• MATERIAL SHOWN:
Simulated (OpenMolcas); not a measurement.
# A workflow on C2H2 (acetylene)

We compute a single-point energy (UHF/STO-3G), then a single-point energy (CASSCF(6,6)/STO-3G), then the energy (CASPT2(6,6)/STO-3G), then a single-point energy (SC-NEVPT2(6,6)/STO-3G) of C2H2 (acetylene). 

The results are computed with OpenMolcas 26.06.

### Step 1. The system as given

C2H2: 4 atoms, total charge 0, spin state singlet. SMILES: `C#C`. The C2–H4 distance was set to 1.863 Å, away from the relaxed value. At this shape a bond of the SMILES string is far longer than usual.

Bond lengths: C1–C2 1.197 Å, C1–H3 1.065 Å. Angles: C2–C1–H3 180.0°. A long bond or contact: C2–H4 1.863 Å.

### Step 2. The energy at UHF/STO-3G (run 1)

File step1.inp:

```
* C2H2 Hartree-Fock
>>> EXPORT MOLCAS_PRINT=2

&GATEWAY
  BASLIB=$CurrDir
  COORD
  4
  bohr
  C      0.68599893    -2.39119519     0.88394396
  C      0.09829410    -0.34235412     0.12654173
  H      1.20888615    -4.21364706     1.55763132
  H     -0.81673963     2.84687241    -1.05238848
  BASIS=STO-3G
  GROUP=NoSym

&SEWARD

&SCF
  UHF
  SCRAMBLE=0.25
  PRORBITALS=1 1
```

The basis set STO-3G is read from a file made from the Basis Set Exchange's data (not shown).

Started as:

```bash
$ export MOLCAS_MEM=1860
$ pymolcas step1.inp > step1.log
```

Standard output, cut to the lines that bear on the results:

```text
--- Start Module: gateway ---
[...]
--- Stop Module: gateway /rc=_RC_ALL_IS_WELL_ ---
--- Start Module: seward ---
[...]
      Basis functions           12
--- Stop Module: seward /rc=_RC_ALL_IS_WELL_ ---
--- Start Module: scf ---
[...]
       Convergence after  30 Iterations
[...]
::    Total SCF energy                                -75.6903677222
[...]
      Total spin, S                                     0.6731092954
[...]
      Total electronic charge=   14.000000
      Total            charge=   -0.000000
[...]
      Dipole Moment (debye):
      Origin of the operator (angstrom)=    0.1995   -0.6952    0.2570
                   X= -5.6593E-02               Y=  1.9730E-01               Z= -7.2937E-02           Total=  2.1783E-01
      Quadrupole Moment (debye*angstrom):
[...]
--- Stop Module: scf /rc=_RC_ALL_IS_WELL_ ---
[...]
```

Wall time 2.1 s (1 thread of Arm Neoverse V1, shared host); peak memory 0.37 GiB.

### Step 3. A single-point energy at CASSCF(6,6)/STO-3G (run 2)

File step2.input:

• WORK REQUEST: Repeat the material word for word from its opening line up to and including the line containing "# A workflow on C2H2 (acetylene)".

• RESULT:
Simulated (OpenMolcas); not a measurement.
# A workflow on C2H2 (acetylene)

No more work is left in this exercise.